━━━━━━

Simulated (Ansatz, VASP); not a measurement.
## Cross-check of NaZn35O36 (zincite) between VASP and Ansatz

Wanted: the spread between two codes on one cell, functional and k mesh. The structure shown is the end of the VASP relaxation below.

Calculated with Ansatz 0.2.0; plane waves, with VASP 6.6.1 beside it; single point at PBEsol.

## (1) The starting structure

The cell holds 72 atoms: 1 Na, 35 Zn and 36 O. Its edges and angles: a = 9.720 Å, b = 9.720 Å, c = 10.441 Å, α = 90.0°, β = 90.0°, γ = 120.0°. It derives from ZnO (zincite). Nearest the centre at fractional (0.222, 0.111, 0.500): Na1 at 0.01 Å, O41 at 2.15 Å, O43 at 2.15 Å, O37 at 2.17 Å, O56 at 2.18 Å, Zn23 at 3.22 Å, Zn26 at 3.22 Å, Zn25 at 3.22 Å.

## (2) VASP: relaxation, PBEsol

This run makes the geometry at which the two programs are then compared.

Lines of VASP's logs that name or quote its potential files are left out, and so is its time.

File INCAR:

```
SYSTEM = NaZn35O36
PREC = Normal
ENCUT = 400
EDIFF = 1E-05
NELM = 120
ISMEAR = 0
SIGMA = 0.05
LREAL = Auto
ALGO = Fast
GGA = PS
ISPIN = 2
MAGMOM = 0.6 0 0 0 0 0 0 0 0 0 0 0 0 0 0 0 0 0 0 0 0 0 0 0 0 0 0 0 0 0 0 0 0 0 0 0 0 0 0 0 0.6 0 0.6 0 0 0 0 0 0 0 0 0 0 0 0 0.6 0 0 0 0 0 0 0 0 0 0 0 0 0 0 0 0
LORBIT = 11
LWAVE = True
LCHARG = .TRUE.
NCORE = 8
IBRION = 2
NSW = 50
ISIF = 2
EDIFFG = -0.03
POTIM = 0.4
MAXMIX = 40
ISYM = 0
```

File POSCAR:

━━━━━━

ACTIVITY: Both the first line of the data above and the line with "## (1) The starting structure" must be included; please return exactly those lines and the ones between them.

RESPONSE BOX:
Simulated (Ansatz, VASP); not a measurement.
## Cross-check of NaZn35O36 (zincite) between VASP and Ansatz

Wanted: the spread between two codes on one cell, functional and k mesh. The structure shown is the end of the VASP relaxation below.

Calculated with Ansatz 0.2.0; plane waves, with VASP 6.6.1 beside it; single point at PBEsol.

## (1) The starting structure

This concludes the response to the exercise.